___ PROVIDED MATERIAL ___
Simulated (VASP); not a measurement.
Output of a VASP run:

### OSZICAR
___

May I have all of the records repeated exactly?

# EXERCISE ANSWER:
Simulated (VASP); not a measurement.
Output of a VASP run:

### OSZICAR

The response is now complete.